### Exercise
Each line of the listing is to be copied exactly.

### Data for analysis
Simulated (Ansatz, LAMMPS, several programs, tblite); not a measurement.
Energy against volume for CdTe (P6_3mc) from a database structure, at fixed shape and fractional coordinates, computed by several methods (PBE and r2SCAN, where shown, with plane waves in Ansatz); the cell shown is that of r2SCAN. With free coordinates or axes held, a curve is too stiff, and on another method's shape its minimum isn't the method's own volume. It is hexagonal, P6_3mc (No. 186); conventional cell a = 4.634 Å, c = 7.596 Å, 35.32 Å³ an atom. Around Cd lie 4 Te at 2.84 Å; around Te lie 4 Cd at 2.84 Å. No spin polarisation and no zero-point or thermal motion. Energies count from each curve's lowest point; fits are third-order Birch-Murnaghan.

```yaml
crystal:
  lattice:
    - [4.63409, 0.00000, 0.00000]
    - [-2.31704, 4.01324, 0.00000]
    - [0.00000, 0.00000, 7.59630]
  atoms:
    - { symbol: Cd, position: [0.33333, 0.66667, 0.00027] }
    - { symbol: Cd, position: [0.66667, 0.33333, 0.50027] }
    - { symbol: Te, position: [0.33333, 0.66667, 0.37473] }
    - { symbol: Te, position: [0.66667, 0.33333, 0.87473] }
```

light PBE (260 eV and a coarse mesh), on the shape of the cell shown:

### Exercise output
Simulated (Ansatz, LAMMPS, several programs, tblite); not a measurement.
Energy against volume for CdTe (P6_3mc) from a database structure, at fixed shape and fractional coordinates, computed by several methods (PBE and r2SCAN, where shown, with plane waves in Ansatz); the cell shown is that of r2SCAN. With free coordinates or axes held, a curve is too stiff, and on another method's shape its minimum isn't the method's own volume. It is hexagonal, P6_3mc (No. 186); conventional cell a = 4.634 Å, c = 7.596 Å, 35.32 Å³ an atom. Around Cd lie 4 Te at 2.84 Å; around Te lie 4 Cd at 2.84 Å. No spin polarisation and no zero-point or thermal motion. Energies count from each curve's lowest point; fits are third-order Birch-Murnaghan.

```yaml
crystal:
  lattice:
    - [4.63409, 0.00000, 0.00000]
    - [-2.31704, 4.01324, 0.00000]
    - [0.00000, 0.00000, 7.59630]
  atoms:
    - { symbol: Cd, position: [0.33333, 0.66667, 0.00027] }
    - { symbol: Cd, position: [0.66667, 0.33333, 0.50027] }
    - { symbol: Te, position: [0.33333, 0.66667, 0.37473] }
    - { symbol: Te, position: [0.66667, 0.33333, 0.87473] }
```

light PBE (260 eV and a coarse mesh), on the shape of the cell shown:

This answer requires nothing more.